Assignment: Word by word and line by line, write out all of the records.

Entries provided:
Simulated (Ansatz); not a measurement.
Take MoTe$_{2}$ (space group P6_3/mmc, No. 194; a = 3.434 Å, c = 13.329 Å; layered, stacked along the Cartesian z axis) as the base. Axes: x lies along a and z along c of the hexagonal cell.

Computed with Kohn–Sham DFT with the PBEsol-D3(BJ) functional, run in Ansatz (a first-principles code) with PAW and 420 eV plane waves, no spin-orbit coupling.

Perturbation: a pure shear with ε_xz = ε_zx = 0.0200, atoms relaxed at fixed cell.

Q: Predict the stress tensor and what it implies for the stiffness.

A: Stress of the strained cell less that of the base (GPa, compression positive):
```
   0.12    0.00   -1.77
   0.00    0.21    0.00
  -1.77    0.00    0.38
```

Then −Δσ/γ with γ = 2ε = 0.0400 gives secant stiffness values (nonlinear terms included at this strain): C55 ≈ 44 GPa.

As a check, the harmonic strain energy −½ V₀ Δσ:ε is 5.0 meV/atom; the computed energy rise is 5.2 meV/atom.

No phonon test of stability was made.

Answer area:
Simulated (Ansatz); not a measurement.
Take MoTe$_{2}$ (space group P6_3/mmc, No. 194; a = 3.434 Å, c = 13.329 Å; layered, stacked along the Cartesian z axis) as the base. Axes: x lies along a and z along c of the hexagonal cell.

Computed with Kohn–Sham DFT with the PBEsol-D3(BJ) functional, run in Ansatz (a first-principles code) with PAW and 420 eV plane waves, no spin-orbit coupling.

Perturbation: a pure shear with ε_xz = ε_zx = 0.0200, atoms relaxed at fixed cell.

Q: Predict the stress tensor and what it implies for the stiffness.

A: Stress of the strained cell less that of the base (GPa, compression positive):
```
   0.12    0.00   -1.77
   0.00    0.21    0.00
  -1.77    0.00    0.38
```

Then −Δσ/γ with γ = 2ε = 0.0400 gives secant stiffness values (nonlinear terms included at this strain): C55 ≈ 44 GPa.

As a check, the harmonic strain energy −½ V₀ Δσ:ε is 5.0 meV/atom; the computed energy rise is 5.2 meV/atom.

No phonon test of stability was made.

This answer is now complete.